[Information provided]
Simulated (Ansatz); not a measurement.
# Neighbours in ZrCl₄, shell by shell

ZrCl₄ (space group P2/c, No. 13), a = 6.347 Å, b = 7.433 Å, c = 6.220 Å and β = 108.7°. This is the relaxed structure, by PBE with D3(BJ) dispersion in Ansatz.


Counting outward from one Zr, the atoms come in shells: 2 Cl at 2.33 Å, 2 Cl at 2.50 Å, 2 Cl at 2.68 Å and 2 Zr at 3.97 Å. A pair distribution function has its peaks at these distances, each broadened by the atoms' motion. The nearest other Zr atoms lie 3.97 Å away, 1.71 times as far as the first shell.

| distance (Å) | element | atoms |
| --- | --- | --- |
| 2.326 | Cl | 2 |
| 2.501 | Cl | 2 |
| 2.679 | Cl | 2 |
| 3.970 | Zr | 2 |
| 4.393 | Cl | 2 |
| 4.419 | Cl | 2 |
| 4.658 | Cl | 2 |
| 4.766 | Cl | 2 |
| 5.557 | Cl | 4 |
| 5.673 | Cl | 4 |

[Work request] Your task is to quote the listing above word for word.

[Task response]
Simulated (Ansatz); not a measurement.
# Neighbours in ZrCl₄, shell by shell

ZrCl₄ (space group P2/c, No. 13), a = 6.347 Å, b = 7.433 Å, c = 6.220 Å and β = 108.7°. This is the relaxed structure, by PBE with D3(BJ) dispersion in Ansatz.


Counting outward from one Zr, the atoms come in shells: 2 Cl at 2.33 Å, 2 Cl at 2.50 Å, 2 Cl at 2.68 Å and 2 Zr at 3.97 Å. A pair distribution function has its peaks at these distances, each broadened by the atoms' motion. The nearest other Zr atoms lie 3.97 Å away, 1.71 times as far as the first shell.

| distance (Å) | element | atoms |
| --- | --- | --- |
| 2.326 | Cl | 2 |
| 2.501 | Cl | 2 |
| 2.679 | Cl | 2 |
| 3.970 | Zr | 2 |
| 4.393 | Cl | 2 |
| 4.419 | Cl | 2 |
| 4.658 | Cl | 2 |
| 4.766 | Cl | 2 |
| 5.557 | Cl | 4 |
| 5.673 | Cl | 4 |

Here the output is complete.